**Work instruction**
When you reach the line in the data below that contains "Cartesian axes are", please start repeating lines exactly, and stop after the line that contains "Solution. B, tensor", repeating nothing else.

[Dataset entries — start]

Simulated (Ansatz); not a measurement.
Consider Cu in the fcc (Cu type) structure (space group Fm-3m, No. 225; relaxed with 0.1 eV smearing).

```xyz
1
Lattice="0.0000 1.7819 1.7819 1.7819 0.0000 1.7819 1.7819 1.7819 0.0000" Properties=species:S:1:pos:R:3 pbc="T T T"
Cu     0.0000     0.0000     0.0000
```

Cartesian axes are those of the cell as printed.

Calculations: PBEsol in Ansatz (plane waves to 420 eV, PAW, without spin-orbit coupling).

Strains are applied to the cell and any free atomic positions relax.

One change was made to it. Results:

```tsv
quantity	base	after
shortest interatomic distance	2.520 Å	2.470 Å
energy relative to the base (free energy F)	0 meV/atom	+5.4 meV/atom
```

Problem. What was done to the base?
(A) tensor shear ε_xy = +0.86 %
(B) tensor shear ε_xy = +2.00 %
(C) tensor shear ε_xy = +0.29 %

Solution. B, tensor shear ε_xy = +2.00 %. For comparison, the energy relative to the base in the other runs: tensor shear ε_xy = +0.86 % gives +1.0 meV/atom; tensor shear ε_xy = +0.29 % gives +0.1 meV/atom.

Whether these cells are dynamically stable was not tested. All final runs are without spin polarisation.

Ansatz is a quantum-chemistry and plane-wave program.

[Dataset entries — finish]

**Response**
Cartesian axes are those of the cell as printed.

Calculations: PBEsol in Ansatz (plane waves to 420 eV, PAW, without spin-orbit coupling).

Strains are applied to the cell and any free atomic positions relax.

One change was made to it. Results:

```tsv
quantity	base	after
shortest interatomic distance	2.520 Å	2.470 Å
energy relative to the base (free energy F)	0 meV/atom	+5.4 meV/atom
```

Problem. What was done to the base?
(A) tensor shear ε_xy = +0.86 %
(B) tensor shear ε_xy = +2.00 %
(C) tensor shear ε_xy = +0.29 %

Solution. B, tensor shear ε_xy = +2.00 %. For comparison, the energy relative to the base in the other runs: tensor shear ε_xy = +0.86 % gives +1.0 meV/atom; tensor shear ε_xy = +0.29 % gives +0.1 meV/atom.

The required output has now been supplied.